__________________________________________________
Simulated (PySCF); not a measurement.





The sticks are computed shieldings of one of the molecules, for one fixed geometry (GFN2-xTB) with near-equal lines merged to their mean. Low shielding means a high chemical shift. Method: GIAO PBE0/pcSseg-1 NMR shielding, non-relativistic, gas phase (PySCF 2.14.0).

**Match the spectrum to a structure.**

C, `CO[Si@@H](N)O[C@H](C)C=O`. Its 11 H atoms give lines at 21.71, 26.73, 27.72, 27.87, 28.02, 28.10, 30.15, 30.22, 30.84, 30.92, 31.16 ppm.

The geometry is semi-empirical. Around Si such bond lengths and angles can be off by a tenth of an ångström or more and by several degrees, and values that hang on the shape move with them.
__________________________________________________

(Work request)
In this exercise, every line of the listing is to be output exactly.

(Result)
Simulated (PySCF); not a measurement.





The sticks are computed shieldings of one of the molecules, for one fixed geometry (GFN2-xTB) with near-equal lines merged to their mean. Low shielding means a high chemical shift. Method: GIAO PBE0/pcSseg-1 NMR shielding, non-relativistic, gas phase (PySCF 2.14.0).

**Match the spectrum to a structure.**

C, `CO[Si@@H](N)O[C@H](C)C=O`. Its 11 H atoms give lines at 21.71, 26.73, 27.72, 27.87, 28.02, 28.10, 30.15, 30.22, 30.84, 30.92, 31.16 ppm.

The geometry is semi-empirical. Around Si such bond lengths and angles can be off by a tenth of an ångström or more and by several degrees, and values that hang on the shape move with them.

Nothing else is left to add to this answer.